## REQUIRED ACTION
Given the material below, output exactly the lines from the line with "The job: settings" to the line with "One launch serves", both ends included, and no other lines.

## RECORD EXCERPTS
====================

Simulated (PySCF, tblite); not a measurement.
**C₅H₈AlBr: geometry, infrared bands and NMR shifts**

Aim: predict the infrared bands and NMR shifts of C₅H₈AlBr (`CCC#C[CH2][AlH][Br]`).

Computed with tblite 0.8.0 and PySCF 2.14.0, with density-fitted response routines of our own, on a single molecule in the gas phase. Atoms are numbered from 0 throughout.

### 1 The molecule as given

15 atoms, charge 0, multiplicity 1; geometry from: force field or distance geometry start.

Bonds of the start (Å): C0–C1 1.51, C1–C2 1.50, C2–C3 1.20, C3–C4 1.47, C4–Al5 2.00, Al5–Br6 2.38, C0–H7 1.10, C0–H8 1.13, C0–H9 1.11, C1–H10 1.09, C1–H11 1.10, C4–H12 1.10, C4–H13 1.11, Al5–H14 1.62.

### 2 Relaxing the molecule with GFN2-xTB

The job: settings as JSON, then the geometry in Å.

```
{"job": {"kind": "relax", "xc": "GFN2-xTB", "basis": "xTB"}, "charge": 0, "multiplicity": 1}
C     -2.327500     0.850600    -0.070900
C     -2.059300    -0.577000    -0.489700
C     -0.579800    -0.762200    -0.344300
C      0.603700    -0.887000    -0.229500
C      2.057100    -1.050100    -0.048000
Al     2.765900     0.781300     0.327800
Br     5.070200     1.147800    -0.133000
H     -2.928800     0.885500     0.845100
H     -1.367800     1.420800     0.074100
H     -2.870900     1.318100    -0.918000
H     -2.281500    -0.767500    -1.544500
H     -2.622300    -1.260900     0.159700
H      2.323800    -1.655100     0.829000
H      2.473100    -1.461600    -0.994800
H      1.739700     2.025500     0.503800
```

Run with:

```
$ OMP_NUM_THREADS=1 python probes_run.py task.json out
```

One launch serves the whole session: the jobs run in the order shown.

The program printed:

====================

## ANSWER SPACE
The job: settings as JSON, then the geometry in Å.

```
{"job": {"kind": "relax", "xc": "GFN2-xTB", "basis": "xTB"}, "charge": 0, "multiplicity": 1}
C     -2.327500     0.850600    -0.070900
C     -2.059300    -0.577000    -0.489700
C     -0.579800    -0.762200    -0.344300
C      0.603700    -0.887000    -0.229500
C      2.057100    -1.050100    -0.048000
Al     2.765900     0.781300     0.327800
Br     5.070200     1.147800    -0.133000
H     -2.928800     0.885500     0.845100
H     -1.367800     1.420800     0.074100
H     -2.870900     1.318100    -0.918000
H     -2.281500    -0.767500    -1.544500
H     -2.622300    -1.260900     0.159700
H      2.323800    -1.655100     0.829000
H      2.473100    -1.461600    -0.994800
H      1.739700     2.025500     0.503800
```

Run with:

```
$ OMP_NUM_THREADS=1 python probes_run.py task.json out
```

One launch serves the whole session: the jobs run in the order shown.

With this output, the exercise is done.